Data excerpts:
= = = =
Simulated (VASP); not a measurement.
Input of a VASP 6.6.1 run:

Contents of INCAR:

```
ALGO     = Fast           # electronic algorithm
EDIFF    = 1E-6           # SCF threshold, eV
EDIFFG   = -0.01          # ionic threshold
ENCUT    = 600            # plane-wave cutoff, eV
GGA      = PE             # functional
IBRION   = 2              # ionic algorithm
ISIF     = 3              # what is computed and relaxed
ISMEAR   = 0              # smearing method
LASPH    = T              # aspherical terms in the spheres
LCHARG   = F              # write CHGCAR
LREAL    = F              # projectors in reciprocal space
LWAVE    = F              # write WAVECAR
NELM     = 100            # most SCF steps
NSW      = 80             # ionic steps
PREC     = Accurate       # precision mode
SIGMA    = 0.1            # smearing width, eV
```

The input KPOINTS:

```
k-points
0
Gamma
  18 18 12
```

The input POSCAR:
= = = =

Brief: Print all of the entries again, exactly as written.

Your solution:
Simulated (VASP); not a measurement.
Input of a VASP 6.6.1 run:

Contents of INCAR:

```
ALGO     = Fast           # electronic algorithm
EDIFF    = 1E-6           # SCF threshold, eV
EDIFFG   = -0.01          # ionic threshold
ENCUT    = 600            # plane-wave cutoff, eV
GGA      = PE             # functional
IBRION   = 2              # ionic algorithm
ISIF     = 3              # what is computed and relaxed
ISMEAR   = 0              # smearing method
LASPH    = T              # aspherical terms in the spheres
LCHARG   = F              # write CHGCAR
LREAL    = F              # projectors in reciprocal space
LWAVE    = F              # write WAVECAR
NELM     = 100            # most SCF steps
NSW      = 80             # ionic steps
PREC     = Accurate       # precision mode
SIGMA    = 0.1            # smearing width, eV
```

The input KPOINTS:

```
k-points
0
Gamma
  18 18 12
```

The input POSCAR:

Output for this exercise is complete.